━━━━━━━━━━━━━━━━━━━━

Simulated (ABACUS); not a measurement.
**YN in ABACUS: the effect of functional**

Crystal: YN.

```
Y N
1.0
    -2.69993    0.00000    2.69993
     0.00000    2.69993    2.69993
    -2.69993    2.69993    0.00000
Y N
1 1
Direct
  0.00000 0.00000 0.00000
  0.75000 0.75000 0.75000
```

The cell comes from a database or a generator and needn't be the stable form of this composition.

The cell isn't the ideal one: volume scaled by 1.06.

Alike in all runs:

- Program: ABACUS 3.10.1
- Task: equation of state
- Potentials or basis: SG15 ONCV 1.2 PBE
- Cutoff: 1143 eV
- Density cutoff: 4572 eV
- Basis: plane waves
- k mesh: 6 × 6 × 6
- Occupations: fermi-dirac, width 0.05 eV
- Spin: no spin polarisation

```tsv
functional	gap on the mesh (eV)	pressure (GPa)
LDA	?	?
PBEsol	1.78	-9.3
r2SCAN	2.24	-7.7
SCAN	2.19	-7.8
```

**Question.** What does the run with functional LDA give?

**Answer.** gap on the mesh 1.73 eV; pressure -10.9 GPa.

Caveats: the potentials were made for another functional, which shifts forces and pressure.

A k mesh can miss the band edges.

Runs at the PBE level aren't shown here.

━━━━━━━━━━━━━━━━━━━━

◆ **ACTIVITY**
Retype every record above exactly as written.

◆ **REPLY**
Simulated (ABACUS); not a measurement.
**YN in ABACUS: the effect of functional**

Crystal: YN.

```
Y N
1.0
    -2.69993    0.00000    2.69993
     0.00000    2.69993    2.69993
    -2.69993    2.69993    0.00000
Y N
1 1
Direct
  0.00000 0.00000 0.00000
  0.75000 0.75000 0.75000
```

The cell comes from a database or a generator and needn't be the stable form of this composition.

The cell isn't the ideal one: volume scaled by 1.06.

Alike in all runs:

- Program: ABACUS 3.10.1
- Task: equation of state
- Potentials or basis: SG15 ONCV 1.2 PBE
- Cutoff: 1143 eV
- Density cutoff: 4572 eV
- Basis: plane waves
- k mesh: 6 × 6 × 6
- Occupations: fermi-dirac, width 0.05 eV
- Spin: no spin polarisation

```tsv
functional	gap on the mesh (eV)	pressure (GPa)
LDA	?	?
PBEsol	1.78	-9.3
r2SCAN	2.24	-7.7
SCAN	2.19	-7.8
```

**Question.** What does the run with functional LDA give?

**Answer.** gap on the mesh 1.73 eV; pressure -10.9 GPa.

Caveats: the potentials were made for another functional, which shifts forces and pressure.

A k mesh can miss the band edges.

Runs at the PBE level aren't shown here.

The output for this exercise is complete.